____ EXCERPTED RECORDS
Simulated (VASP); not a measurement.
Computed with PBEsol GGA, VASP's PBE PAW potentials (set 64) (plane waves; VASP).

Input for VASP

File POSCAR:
________

- WORK INSTRUCTION
All the records are to be transcribed exactly, with no line missing.

- RESPONSE AREA
Simulated (VASP); not a measurement.
Computed with PBEsol GGA, VASP's PBE PAW potentials (set 64) (plane waves; VASP).

Input for VASP

File POSCAR:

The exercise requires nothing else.